What is needed here is an exact repetition of the records below, beginning at the line that has "The cell is" and stopping after the line that has "Numbers of over".

◆ **EXTRACTED RECORDS**:
*** Begin section ***

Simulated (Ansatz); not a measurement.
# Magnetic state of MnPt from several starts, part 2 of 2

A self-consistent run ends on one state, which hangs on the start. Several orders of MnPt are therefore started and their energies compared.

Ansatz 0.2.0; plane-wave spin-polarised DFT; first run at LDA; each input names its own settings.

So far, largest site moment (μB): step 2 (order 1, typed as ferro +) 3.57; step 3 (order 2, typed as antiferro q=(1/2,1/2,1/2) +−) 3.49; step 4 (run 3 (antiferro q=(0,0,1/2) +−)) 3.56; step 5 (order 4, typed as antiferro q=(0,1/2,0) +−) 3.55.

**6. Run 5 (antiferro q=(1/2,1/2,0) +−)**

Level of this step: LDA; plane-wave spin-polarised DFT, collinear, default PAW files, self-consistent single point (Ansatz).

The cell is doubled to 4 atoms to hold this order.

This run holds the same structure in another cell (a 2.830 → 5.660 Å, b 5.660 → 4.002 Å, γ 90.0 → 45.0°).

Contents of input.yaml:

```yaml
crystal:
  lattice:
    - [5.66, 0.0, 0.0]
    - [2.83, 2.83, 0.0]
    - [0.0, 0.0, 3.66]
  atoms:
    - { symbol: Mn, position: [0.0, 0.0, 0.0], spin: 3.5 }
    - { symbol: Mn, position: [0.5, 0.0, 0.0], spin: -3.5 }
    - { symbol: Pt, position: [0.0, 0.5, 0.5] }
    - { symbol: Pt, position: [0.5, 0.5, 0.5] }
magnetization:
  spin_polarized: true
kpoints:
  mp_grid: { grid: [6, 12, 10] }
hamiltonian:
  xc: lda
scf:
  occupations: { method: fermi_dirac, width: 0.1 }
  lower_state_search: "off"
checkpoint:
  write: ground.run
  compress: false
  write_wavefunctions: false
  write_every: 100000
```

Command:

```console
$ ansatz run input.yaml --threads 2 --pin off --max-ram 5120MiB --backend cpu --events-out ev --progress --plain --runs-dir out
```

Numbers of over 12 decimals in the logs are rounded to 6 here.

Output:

*** End section ***

◆ **TASK RESPONSE**:
The cell is doubled to 4 atoms to hold this order.

This run holds the same structure in another cell (a 2.830 → 5.660 Å, b 5.660 → 4.002 Å, γ 90.0 → 45.0°).

Contents of input.yaml:

```yaml
crystal:
  lattice:
    - [5.66, 0.0, 0.0]
    - [2.83, 2.83, 0.0]
    - [0.0, 0.0, 3.66]
  atoms:
    - { symbol: Mn, position: [0.0, 0.0, 0.0], spin: 3.5 }
    - { symbol: Mn, position: [0.5, 0.0, 0.0], spin: -3.5 }
    - { symbol: Pt, position: [0.0, 0.5, 0.5] }
    - { symbol: Pt, position: [0.5, 0.5, 0.5] }
magnetization:
  spin_polarized: true
kpoints:
  mp_grid: { grid: [6, 12, 10] }
hamiltonian:
  xc: lda
scf:
  occupations: { method: fermi_dirac, width: 0.1 }
  lower_state_search: "off"
checkpoint:
  write: ground.run
  compress: false
  write_wavefunctions: false
  write_every: 100000
```

Command:

```console
$ ansatz run input.yaml --threads 2 --pin off --max-ram 5120MiB --backend cpu --events-out ev --progress --plain --runs-dir out
```

Numbers of over 12 decimals in the logs are rounded to 6 here.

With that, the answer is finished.